Data for review |
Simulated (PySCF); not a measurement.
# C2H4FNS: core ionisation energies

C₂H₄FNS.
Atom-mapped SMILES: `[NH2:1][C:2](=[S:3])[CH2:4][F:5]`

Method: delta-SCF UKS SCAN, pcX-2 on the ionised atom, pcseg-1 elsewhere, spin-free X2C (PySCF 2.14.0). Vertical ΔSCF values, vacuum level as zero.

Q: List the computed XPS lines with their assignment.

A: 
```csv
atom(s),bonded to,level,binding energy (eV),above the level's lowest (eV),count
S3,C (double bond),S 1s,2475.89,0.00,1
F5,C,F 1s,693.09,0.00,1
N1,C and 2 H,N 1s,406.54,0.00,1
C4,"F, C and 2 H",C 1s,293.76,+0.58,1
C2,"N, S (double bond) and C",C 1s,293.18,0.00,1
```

Activity |
The records above need to be written out again. Keep them exact.

Response box |
Simulated (PySCF); not a measurement.
# C2H4FNS: core ionisation energies

C₂H₄FNS.
Atom-mapped SMILES: `[NH2:1][C:2](=[S:3])[CH2:4][F:5]`

Method: delta-SCF UKS SCAN, pcX-2 on the ionised atom, pcseg-1 elsewhere, spin-free X2C (PySCF 2.14.0). Vertical ΔSCF values, vacuum level as zero.

Q: List the computed XPS lines with their assignment.

A: 
```csv
atom(s),bonded to,level,binding energy (eV),above the level's lowest (eV),count
S3,C (double bond),S 1s,2475.89,0.00,1
F5,C,F 1s,693.09,0.00,1
N1,C and 2 H,N 1s,406.54,0.00,1
C4,"F, C and 2 H",C 1s,293.76,+0.58,1
C2,"N, S (double bond) and C",C 1s,293.18,0.00,1
```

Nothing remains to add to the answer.